WORK ITEM: Could you return every record below exactly as it is written?

SUPPLIED ENTRIES:

===

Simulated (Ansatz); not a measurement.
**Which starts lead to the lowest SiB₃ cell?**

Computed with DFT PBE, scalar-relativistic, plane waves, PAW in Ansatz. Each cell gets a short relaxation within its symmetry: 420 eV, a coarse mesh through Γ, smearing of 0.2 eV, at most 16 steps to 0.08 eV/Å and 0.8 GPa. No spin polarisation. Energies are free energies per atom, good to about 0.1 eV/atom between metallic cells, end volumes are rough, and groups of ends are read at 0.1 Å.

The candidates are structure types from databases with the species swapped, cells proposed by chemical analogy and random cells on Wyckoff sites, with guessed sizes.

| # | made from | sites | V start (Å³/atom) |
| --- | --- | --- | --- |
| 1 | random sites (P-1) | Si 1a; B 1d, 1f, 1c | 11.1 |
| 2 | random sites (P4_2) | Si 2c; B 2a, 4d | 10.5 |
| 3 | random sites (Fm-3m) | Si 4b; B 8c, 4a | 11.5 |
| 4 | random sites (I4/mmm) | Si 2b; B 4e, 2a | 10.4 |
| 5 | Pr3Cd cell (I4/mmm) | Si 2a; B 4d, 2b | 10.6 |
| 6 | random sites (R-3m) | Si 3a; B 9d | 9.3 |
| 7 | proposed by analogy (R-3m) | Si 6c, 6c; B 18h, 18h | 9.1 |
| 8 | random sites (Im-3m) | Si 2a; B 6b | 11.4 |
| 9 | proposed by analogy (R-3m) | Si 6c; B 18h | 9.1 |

===

YOUR RESPONSE:
Simulated (Ansatz); not a measurement.
**Which starts lead to the lowest SiB₃ cell?**

Computed with DFT PBE, scalar-relativistic, plane waves, PAW in Ansatz. Each cell gets a short relaxation within its symmetry: 420 eV, a coarse mesh through Γ, smearing of 0.2 eV, at most 16 steps to 0.08 eV/Å and 0.8 GPa. No spin polarisation. Energies are free energies per atom, good to about 0.1 eV/atom between metallic cells, end volumes are rough, and groups of ends are read at 0.1 Å.

The candidates are structure types from databases with the species swapped, cells proposed by chemical analogy and random cells on Wyckoff sites, with guessed sizes.

| # | made from | sites | V start (Å³/atom) |
| --- | --- | --- | --- |
| 1 | random sites (P-1) | Si 1a; B 1d, 1f, 1c | 11.1 |
| 2 | random sites (P4_2) | Si 2c; B 2a, 4d | 10.5 |
| 3 | random sites (Fm-3m) | Si 4b; B 8c, 4a | 11.5 |
| 4 | random sites (I4/mmm) | Si 2b; B 4e, 2a | 10.4 |
| 5 | Pr3Cd cell (I4/mmm) | Si 2a; B 4d, 2b | 10.6 |
| 6 | random sites (R-3m) | Si 3a; B 9d | 9.3 |
| 7 | proposed by analogy (R-3m) | Si 6c, 6c; B 18h, 18h | 9.1 |
| 8 | random sites (Im-3m) | Si 2a; B 6b | 11.4 |
| 9 | proposed by analogy (R-3m) | Si 6c; B 18h | 9.1 |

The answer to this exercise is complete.